### Required action
Copy each of the following entries back without change.

== Listed records

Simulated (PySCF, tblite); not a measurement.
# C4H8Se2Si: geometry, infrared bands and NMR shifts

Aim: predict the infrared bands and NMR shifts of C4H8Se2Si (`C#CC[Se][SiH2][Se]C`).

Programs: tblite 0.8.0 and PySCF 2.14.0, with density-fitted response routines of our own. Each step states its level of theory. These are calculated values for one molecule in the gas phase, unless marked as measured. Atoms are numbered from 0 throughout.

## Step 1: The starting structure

====

### Answer space
Simulated (PySCF, tblite); not a measurement.
# C4H8Se2Si: geometry, infrared bands and NMR shifts

Aim: predict the infrared bands and NMR shifts of C4H8Se2Si (`C#CC[Se][SiH2][Se]C`).

Programs: tblite 0.8.0 and PySCF 2.14.0, with density-fitted response routines of our own. Each step states its level of theory. These are calculated values for one molecule in the gas phase, unless marked as measured. Atoms are numbered from 0 throughout.

## Step 1: The starting structure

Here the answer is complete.